◆ Work task:
Starting at the top of the entries below, set down every line exactly, please, until you reach the line with "## Step 1: Starting point", which is included too.

◆ Stored data:
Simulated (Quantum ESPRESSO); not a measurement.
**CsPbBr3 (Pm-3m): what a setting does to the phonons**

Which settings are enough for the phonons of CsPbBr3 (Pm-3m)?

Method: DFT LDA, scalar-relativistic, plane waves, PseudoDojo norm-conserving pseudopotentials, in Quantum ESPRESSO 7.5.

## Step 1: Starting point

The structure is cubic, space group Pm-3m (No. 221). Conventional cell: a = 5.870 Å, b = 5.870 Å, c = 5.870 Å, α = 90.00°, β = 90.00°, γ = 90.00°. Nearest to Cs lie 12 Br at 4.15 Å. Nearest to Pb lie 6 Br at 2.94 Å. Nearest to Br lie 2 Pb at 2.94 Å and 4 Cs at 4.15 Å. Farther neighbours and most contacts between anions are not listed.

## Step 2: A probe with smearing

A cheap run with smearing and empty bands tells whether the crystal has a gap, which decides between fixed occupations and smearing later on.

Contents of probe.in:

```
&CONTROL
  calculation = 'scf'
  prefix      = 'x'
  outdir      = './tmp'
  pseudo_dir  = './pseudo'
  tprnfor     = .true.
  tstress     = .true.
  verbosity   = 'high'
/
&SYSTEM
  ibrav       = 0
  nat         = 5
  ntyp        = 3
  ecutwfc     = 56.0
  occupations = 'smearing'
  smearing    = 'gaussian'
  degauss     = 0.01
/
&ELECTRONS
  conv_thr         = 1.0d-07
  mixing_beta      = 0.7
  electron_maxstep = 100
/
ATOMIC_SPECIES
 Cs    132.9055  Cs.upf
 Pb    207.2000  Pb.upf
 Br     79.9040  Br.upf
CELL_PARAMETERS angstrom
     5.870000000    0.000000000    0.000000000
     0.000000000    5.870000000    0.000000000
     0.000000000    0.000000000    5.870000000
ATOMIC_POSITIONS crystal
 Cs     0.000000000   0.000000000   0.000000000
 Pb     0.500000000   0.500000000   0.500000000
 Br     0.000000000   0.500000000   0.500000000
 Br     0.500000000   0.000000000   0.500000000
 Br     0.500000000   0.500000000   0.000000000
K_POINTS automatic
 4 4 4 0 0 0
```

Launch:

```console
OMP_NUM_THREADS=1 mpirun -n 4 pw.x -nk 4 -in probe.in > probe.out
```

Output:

◆ Task solution:
Simulated (Quantum ESPRESSO); not a measurement.
**CsPbBr3 (Pm-3m): what a setting does to the phonons**

Which settings are enough for the phonons of CsPbBr3 (Pm-3m)?

Method: DFT LDA, scalar-relativistic, plane waves, PseudoDojo norm-conserving pseudopotentials, in Quantum ESPRESSO 7.5.

## Step 1: Starting point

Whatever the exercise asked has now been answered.